▶ _BRIEF_
Retype the whole listing, character for character.

▶ _GIVEN INFORMATION_
════
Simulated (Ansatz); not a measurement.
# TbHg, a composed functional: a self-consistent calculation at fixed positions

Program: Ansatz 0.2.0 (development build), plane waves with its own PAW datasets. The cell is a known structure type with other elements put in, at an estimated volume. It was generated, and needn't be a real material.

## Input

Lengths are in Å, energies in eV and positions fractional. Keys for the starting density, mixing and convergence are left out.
════

▶ _TASK SOLUTION_
Simulated (Ansatz); not a measurement.
# TbHg, a composed functional: a self-consistent calculation at fixed positions

Program: Ansatz 0.2.0 (development build), plane waves with its own PAW datasets. The cell is a known structure type with other elements put in, at an estimated volume. It was generated, and needn't be a real material.

## Input

Lengths are in Å, energies in eV and positions fractional. Keys for the starting density, mixing and convergence are left out.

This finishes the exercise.